▶ [TASK ITEM] The records that follow are to be transcribed word for word.

▶ [ENTRIES PROVIDED]
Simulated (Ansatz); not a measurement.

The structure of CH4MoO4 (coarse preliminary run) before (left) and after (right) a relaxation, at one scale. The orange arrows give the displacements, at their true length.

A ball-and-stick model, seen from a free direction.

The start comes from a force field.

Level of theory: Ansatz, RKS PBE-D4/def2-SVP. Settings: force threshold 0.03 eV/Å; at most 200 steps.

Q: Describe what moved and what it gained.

▶ [ANSWER AREA]
Simulated (Ansatz); not a measurement.

The structure of CH4MoO4 (coarse preliminary run) before (left) and after (right) a relaxation, at one scale. The orange arrows give the displacements, at their true length.

A ball-and-stick model, seen from a free direction.

The start comes from a force field.

Level of theory: Ansatz, RKS PBE-D4/def2-SVP. Settings: force threshold 0.03 eV/Å; at most 200 steps.

Q: Describe what moved and what it gained.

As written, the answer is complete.